- PROVIDED MATERIAL -
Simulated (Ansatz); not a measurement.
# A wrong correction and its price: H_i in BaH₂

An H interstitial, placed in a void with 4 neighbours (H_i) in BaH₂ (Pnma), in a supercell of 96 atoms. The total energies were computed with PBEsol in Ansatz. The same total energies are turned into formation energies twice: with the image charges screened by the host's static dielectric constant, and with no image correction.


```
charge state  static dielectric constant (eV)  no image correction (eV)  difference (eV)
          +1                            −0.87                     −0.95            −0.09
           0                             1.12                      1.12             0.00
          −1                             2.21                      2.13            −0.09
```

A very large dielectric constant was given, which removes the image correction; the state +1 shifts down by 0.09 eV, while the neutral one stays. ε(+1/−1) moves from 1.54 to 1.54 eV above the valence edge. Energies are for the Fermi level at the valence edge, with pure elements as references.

- TASK ITEM -
Please copy, word for word, every line from the first line of the records through the line containing "# A wrong correction", with both of those lines included and nothing else.

- TASK RESPONSE -
Simulated (Ansatz); not a measurement.
# A wrong correction and its price: H_i in BaH₂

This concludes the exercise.